» **SOURCE INFORMATION**:
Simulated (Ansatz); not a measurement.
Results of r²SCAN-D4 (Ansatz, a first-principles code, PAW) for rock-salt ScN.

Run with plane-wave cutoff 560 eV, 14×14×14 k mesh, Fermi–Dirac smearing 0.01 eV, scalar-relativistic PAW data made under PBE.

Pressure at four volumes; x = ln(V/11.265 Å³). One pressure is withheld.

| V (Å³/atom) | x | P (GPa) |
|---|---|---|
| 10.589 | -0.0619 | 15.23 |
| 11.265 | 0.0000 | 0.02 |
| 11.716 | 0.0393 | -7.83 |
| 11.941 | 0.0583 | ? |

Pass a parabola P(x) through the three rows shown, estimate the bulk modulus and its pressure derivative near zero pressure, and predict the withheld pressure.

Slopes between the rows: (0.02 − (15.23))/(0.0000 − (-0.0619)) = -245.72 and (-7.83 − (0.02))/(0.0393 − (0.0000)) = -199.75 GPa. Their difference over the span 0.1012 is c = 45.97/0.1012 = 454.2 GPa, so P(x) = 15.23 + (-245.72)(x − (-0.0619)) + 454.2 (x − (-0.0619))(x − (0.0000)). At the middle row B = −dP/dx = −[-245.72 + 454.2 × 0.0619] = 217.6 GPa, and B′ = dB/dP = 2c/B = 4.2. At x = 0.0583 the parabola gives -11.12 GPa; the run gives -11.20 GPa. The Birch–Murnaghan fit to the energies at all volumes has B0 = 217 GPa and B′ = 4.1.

» **ASSIGNMENT**:
Retype the first line of the entries and every line after it, please, through the line that contains "Run with plane-wave". Add nothing.

» **ANSWER AREA**:
Simulated (Ansatz); not a measurement.
Results of r²SCAN-D4 (Ansatz, a first-principles code, PAW) for rock-salt ScN.

Run with plane-wave cutoff 560 eV, 14×14×14 k mesh, Fermi–Dirac smearing 0.01 eV, scalar-relativistic PAW data made under PBE.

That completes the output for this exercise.